WORK ITEM:
Up through the line that contains "# Mn2C2O6, PBE: a", retype the entries exactly, beginning at the very first line.

SOURCE INFORMATION:
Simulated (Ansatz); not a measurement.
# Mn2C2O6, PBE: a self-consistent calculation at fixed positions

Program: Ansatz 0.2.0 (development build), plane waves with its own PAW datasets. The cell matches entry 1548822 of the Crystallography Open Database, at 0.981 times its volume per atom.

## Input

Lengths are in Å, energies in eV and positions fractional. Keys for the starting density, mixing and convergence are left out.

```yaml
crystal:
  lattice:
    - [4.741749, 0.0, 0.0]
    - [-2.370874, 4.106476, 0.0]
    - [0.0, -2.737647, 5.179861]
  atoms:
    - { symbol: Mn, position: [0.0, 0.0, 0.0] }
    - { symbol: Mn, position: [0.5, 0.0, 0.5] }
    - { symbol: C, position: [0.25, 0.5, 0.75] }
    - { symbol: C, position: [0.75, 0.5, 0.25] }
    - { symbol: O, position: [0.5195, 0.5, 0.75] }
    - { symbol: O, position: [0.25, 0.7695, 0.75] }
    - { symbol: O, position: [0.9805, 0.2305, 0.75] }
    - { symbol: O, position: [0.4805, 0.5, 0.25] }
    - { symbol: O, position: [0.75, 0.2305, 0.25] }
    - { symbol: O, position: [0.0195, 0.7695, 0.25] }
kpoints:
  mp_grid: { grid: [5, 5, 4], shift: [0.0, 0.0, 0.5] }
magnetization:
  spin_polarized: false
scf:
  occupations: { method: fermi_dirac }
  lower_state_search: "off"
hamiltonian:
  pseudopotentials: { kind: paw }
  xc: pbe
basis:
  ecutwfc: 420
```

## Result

ANSWER BOX:
Simulated (Ansatz); not a measurement.
# Mn2C2O6, PBE: a self-consistent calculation at fixed positions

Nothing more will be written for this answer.